------ GIVEN RECORDS

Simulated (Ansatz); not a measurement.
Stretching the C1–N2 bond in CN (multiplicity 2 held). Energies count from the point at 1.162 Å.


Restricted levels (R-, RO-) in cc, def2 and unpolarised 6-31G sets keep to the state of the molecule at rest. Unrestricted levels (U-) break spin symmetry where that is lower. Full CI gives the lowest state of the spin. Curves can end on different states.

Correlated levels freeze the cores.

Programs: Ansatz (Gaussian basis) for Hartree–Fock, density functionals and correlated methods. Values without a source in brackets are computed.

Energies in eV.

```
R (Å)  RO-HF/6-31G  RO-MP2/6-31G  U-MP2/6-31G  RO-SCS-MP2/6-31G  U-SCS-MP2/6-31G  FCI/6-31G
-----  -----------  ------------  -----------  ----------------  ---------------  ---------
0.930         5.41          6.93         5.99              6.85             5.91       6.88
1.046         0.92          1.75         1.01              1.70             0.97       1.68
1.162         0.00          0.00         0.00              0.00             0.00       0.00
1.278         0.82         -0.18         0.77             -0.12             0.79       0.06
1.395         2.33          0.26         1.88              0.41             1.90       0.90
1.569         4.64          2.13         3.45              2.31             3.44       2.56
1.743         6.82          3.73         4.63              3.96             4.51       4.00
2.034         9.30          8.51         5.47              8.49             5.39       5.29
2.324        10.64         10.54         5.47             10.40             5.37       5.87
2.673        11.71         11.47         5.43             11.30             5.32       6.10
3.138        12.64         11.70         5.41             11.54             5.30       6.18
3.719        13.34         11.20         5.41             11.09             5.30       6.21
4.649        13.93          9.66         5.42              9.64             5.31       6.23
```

------------

--- ASSIGNED TASK ---
Please copy, word for word, every line from the first line of the records through the line containing "Correlated levels freeze the cores.", with both of those lines included and nothing else.

--- YOUR RESPONSE ---
Simulated (Ansatz); not a measurement.
Stretching the C1–N2 bond in CN (multiplicity 2 held). Energies count from the point at 1.162 Å.


Restricted levels (R-, RO-) in cc, def2 and unpolarised 6-31G sets keep to the state of the molecule at rest. Unrestricted levels (U-) break spin symmetry where that is lower. Full CI gives the lowest state of the spin. Curves can end on different states.

Correlated levels freeze the cores.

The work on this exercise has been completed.